- Work item:
The records that follow are to be repeated exactly, in full.

- Available data:
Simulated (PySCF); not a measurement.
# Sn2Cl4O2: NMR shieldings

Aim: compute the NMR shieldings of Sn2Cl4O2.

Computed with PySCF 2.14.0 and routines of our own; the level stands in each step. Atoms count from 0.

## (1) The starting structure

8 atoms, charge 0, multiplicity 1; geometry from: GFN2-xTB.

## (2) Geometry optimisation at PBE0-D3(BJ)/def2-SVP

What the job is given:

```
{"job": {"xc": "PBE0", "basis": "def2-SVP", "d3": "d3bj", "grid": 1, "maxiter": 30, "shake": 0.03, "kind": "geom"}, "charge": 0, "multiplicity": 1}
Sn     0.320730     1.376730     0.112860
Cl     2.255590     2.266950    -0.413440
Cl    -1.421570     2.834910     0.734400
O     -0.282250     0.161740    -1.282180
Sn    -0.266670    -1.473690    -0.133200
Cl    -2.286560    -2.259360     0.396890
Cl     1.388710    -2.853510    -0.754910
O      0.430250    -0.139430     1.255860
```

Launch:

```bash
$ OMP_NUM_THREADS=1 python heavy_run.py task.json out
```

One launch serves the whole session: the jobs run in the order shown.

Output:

- Expected answer:
Simulated (PySCF); not a measurement.
# Sn2Cl4O2: NMR shieldings

Aim: compute the NMR shieldings of Sn2Cl4O2.

Computed with PySCF 2.14.0 and routines of our own; the level stands in each step. Atoms count from 0.

## (1) The starting structure

8 atoms, charge 0, multiplicity 1; geometry from: GFN2-xTB.

## (2) Geometry optimisation at PBE0-D3(BJ)/def2-SVP

What the job is given:

```
{"job": {"xc": "PBE0", "basis": "def2-SVP", "d3": "d3bj", "grid": 1, "maxiter": 30, "shake": 0.03, "kind": "geom"}, "charge": 0, "multiplicity": 1}
Sn     0.320730     1.376730     0.112860
Cl     2.255590     2.266950    -0.413440
Cl    -1.421570     2.834910     0.734400
O     -0.282250     0.161740    -1.282180
Sn    -0.266670    -1.473690    -0.133200
Cl    -2.286560    -2.259360     0.396890
Cl     1.388710    -2.853510    -0.754910
O      0.430250    -0.139430     1.255860
```

Launch:

```bash
$ OMP_NUM_THREADS=1 python heavy_run.py task.json out
```

One launch serves the whole session: the jobs run in the order shown.

Output:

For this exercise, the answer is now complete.